◆ **Assigned task**:
Nothing in the records that follow should differ once you have copied them out.

::::

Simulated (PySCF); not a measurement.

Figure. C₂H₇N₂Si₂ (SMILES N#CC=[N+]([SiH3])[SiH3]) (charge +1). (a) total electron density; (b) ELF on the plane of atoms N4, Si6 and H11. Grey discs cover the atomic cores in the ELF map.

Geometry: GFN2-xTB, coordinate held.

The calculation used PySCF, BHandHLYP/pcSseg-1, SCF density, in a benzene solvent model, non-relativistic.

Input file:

::::

◆ **Your solution**:
Simulated (PySCF); not a measurement.

Figure. C₂H₇N₂Si₂ (SMILES N#CC=[N+]([SiH3])[SiH3]) (charge +1). (a) total electron density; (b) ELF on the plane of atoms N4, Si6 and H11. Grey discs cover the atomic cores in the ELF map.

Geometry: GFN2-xTB, coordinate held.

The calculation used PySCF, BHandHLYP/pcSseg-1, SCF density, in a benzene solvent model, non-relativistic.

Input file:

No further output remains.